*** Opening Supplied entries ***
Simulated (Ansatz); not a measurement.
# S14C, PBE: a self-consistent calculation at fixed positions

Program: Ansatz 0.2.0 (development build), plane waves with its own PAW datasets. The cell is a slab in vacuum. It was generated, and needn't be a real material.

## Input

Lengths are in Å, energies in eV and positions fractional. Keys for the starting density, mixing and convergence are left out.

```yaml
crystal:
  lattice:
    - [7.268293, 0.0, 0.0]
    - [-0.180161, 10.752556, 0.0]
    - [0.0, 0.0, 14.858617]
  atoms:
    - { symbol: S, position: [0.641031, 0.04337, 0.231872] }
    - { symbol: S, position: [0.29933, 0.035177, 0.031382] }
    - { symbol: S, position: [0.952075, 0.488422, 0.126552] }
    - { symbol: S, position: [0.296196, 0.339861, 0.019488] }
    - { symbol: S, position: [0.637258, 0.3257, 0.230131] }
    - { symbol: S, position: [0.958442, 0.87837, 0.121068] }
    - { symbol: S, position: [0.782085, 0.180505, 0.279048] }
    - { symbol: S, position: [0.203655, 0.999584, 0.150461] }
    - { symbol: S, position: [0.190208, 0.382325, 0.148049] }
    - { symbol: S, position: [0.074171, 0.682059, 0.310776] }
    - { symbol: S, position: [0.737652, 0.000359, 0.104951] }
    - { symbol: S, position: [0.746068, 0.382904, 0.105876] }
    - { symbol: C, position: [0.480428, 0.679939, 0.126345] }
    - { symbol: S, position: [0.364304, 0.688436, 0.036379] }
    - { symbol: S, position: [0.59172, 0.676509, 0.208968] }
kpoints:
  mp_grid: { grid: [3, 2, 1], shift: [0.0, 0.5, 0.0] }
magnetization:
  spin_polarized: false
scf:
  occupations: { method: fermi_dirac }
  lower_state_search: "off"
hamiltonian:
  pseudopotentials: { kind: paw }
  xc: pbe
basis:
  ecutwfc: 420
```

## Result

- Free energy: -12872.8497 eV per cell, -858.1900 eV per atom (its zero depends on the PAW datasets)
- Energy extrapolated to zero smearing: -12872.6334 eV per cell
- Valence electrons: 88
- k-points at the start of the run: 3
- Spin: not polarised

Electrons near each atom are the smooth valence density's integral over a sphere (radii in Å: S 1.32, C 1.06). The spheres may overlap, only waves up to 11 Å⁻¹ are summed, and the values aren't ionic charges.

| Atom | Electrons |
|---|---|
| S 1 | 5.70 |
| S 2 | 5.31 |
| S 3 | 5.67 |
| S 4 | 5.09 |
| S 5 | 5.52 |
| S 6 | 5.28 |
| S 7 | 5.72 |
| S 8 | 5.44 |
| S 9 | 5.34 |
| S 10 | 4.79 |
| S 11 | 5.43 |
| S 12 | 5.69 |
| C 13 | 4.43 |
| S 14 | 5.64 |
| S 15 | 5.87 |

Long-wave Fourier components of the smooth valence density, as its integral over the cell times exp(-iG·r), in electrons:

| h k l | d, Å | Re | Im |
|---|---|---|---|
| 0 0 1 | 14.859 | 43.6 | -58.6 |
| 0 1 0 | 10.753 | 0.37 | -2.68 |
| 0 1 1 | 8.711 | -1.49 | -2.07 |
*** Closing Supplied entries ***

Exercise:
Reproduce verbatim the range of lines that opens the records and closes with the line containing "# S14C, PBE: a". Omit everything after it.

Response box:
Simulated (Ansatz); not a measurement.
# S14C, PBE: a self-consistent calculation at fixed positions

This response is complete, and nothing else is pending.